WORK TASK:
The answer must restate every record word for word.

SOURCE INFORMATION:
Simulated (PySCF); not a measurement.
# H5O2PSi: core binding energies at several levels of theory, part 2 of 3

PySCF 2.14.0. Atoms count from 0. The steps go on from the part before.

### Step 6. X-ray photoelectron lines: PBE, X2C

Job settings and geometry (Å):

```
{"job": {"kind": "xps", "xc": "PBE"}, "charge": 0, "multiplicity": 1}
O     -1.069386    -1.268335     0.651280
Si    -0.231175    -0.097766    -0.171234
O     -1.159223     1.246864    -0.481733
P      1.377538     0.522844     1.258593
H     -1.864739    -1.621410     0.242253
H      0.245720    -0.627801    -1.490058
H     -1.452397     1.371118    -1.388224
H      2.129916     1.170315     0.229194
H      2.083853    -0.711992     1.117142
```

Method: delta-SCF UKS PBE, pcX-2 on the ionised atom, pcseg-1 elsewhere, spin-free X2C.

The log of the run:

ANSWER AREA:
Simulated (PySCF); not a measurement.
# H5O2PSi: core binding energies at several levels of theory, part 2 of 3

PySCF 2.14.0. Atoms count from 0. The steps go on from the part before.

### Step 6. X-ray photoelectron lines: PBE, X2C

Job settings and geometry (Å):

```
{"job": {"kind": "xps", "xc": "PBE"}, "charge": 0, "multiplicity": 1}
O     -1.069386    -1.268335     0.651280
Si    -0.231175    -0.097766    -0.171234
O     -1.159223     1.246864    -0.481733
P      1.377538     0.522844     1.258593
H     -1.864739    -1.621410     0.242253
H      0.245720    -0.627801    -1.490058
H     -1.452397     1.371118    -1.388224
H      2.129916     1.170315     0.229194
H      2.083853    -0.711992     1.117142
```

Method: delta-SCF UKS PBE, pcX-2 on the ionised atom, pcseg-1 elsewhere, spin-free X2C.

The log of the run:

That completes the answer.